BEGIN The data

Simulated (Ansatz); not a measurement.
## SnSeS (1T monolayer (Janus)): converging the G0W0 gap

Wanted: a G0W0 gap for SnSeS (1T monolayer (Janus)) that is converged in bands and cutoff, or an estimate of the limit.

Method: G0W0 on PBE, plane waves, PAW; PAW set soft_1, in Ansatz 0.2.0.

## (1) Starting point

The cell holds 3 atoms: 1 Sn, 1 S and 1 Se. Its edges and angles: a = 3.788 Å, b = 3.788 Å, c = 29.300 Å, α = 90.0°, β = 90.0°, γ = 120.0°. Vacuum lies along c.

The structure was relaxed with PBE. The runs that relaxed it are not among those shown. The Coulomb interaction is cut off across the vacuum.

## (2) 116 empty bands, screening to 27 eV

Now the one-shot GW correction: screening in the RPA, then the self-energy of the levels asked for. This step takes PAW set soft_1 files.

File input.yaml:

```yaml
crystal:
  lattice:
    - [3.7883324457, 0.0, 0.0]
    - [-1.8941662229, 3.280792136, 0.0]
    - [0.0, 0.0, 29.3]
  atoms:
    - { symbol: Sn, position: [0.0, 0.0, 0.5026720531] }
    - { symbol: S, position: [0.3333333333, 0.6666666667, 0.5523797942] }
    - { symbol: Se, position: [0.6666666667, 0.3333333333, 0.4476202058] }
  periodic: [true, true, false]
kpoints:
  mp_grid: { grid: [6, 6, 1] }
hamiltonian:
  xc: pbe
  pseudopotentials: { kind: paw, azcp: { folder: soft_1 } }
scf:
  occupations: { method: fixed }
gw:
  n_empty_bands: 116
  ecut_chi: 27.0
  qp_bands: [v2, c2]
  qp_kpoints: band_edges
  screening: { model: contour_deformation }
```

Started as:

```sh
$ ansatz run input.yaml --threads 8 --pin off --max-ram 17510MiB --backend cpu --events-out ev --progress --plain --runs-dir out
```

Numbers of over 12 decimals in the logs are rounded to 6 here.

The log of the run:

END The data

● Required action:
From the records above, transcribe without alteration every line from the one with "Method: G0W0 on" to the one with "The cell holds", inclusive.

● Problem solution:
Method: G0W0 on PBE, plane waves, PAW; PAW set soft_1, in Ansatz 0.2.0.

## (1) Starting point

The cell holds 3 atoms: 1 Sn, 1 S and 1 Se. Its edges and angles: a = 3.788 Å, b = 3.788 Å, c = 29.300 Å, α = 90.0°, β = 90.0°, γ = 120.0°. Vacuum lies along c.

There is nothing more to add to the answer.